When every entry has been read, print each one back exactly.

Entries supplied:
▶
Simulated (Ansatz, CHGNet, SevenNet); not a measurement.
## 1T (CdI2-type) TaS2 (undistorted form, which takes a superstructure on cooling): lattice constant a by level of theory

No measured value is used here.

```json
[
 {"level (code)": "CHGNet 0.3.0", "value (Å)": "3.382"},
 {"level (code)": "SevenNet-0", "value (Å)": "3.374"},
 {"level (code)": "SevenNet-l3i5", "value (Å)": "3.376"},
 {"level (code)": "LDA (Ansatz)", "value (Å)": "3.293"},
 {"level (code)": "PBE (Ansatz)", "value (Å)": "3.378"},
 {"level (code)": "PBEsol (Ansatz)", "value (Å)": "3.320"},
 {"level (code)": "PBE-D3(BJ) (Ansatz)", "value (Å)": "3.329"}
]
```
◀

Result:
Simulated (Ansatz, CHGNet, SevenNet); not a measurement.
## 1T (CdI2-type) TaS2 (undistorted form, which takes a superstructure on cooling): lattice constant a by level of theory

No measured value is used here.

```json
[
 {"level (code)": "CHGNet 0.3.0", "value (Å)": "3.382"},
 {"level (code)": "SevenNet-0", "value (Å)": "3.374"},
 {"level (code)": "SevenNet-l3i5", "value (Å)": "3.376"},
 {"level (code)": "LDA (Ansatz)", "value (Å)": "3.293"},
 {"level (code)": "PBE (Ansatz)", "value (Å)": "3.378"},
 {"level (code)": "PBEsol (Ansatz)", "value (Å)": "3.320"},
 {"level (code)": "PBE-D3(BJ) (Ansatz)", "value (Å)": "3.329"}
]
```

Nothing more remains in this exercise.